■ Work request ■
In your reply, reproduce every line of the data without any alteration.

■ Data section ■
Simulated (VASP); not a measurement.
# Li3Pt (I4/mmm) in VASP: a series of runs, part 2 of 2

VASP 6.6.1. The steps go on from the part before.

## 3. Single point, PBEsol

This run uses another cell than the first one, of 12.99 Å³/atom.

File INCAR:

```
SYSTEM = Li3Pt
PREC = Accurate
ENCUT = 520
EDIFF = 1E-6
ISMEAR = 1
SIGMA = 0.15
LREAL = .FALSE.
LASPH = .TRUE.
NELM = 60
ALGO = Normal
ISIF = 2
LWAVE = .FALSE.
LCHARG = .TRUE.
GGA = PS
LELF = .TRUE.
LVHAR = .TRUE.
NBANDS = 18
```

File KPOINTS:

■ Response area ■
Simulated (VASP); not a measurement.
# Li3Pt (I4/mmm) in VASP: a series of runs, part 2 of 2

VASP 6.6.1. The steps go on from the part before.

## 3. Single point, PBEsol

This run uses another cell than the first one, of 12.99 Å³/atom.

File INCAR:

```
SYSTEM = Li3Pt
PREC = Accurate
ENCUT = 520
EDIFF = 1E-6
ISMEAR = 1
SIGMA = 0.15
LREAL = .FALSE.
LASPH = .TRUE.
NELM = 60
ALGO = Normal
ISIF = 2
LWAVE = .FALSE.
LCHARG = .TRUE.
GGA = PS
LELF = .TRUE.
LVHAR = .TRUE.
NBANDS = 18
```

File KPOINTS:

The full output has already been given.